ENTRIES PROVIDED:
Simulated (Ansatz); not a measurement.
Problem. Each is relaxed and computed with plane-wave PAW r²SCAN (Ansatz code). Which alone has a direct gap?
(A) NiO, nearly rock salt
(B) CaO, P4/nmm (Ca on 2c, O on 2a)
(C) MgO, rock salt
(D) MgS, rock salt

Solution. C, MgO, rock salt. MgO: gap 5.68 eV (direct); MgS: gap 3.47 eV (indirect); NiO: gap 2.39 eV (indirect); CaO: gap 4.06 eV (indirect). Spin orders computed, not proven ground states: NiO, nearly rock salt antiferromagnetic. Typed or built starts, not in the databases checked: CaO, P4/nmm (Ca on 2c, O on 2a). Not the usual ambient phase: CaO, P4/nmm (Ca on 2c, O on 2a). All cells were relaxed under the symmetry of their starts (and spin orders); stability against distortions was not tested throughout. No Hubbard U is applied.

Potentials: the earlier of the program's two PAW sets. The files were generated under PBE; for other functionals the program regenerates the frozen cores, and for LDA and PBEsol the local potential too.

REQUIRED ACTION: Taking the material above, extract exactly and only the lines from the line with "(B) CaO, P4/nmm (Ca on 2c, O on 2a)" to the line with "(D) MgS, rock salt", inclusive of both.

EXERCISE OUTPUT:
(B) CaO, P4/nmm (Ca on 2c, O on 2a)
(C) MgO, rock salt
(D) MgS, rock salt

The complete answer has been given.